EXCERPTED DATA below:

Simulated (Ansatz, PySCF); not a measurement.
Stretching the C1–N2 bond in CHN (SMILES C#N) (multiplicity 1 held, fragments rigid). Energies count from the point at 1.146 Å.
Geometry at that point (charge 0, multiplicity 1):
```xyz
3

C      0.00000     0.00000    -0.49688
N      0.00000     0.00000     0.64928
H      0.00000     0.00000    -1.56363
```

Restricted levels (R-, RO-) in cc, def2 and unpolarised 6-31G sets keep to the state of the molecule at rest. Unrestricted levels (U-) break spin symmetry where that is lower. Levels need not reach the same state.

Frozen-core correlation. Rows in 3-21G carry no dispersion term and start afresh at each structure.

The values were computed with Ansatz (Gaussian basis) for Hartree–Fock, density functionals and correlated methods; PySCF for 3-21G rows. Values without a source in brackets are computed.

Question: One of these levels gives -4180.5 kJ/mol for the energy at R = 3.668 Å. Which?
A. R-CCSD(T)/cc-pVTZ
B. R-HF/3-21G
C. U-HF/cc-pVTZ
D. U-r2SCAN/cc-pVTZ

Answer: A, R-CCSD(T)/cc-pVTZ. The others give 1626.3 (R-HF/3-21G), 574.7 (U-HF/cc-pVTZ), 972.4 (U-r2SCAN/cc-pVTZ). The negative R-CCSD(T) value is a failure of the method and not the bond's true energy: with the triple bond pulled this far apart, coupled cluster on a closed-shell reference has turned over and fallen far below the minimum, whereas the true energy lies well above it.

End of EXCERPTED DATA.

▸ ASSIGNED TASK
Reproduce word for word the lines of the records above, beginning at the first and ending with the line where "D. U-r2SCAN/cc-pVTZ" appears, and nothing past it.

▸ RESULT
Simulated (Ansatz, PySCF); not a measurement.
Stretching the C1–N2 bond in CHN (SMILES C#N) (multiplicity 1 held, fragments rigid). Energies count from the point at 1.146 Å.
Geometry at that point (charge 0, multiplicity 1):
```xyz
3

C      0.00000     0.00000    -0.49688
N      0.00000     0.00000     0.64928
H      0.00000     0.00000    -1.56363
```

Restricted levels (R-, RO-) in cc, def2 and unpolarised 6-31G sets keep to the state of the molecule at rest. Unrestricted levels (U-) break spin symmetry where that is lower. Levels need not reach the same state.

Frozen-core correlation. Rows in 3-21G carry no dispersion term and start afresh at each structure.

The values were computed with Ansatz (Gaussian basis) for Hartree–Fock, density functionals and correlated methods; PySCF for 3-21G rows. Values without a source in brackets are computed.

Question: One of these levels gives -4180.5 kJ/mol for the energy at R = 3.668 Å. Which?
A. R-CCSD(T)/cc-pVTZ
B. R-HF/3-21G
C. U-HF/cc-pVTZ
D. U-r2SCAN/cc-pVTZ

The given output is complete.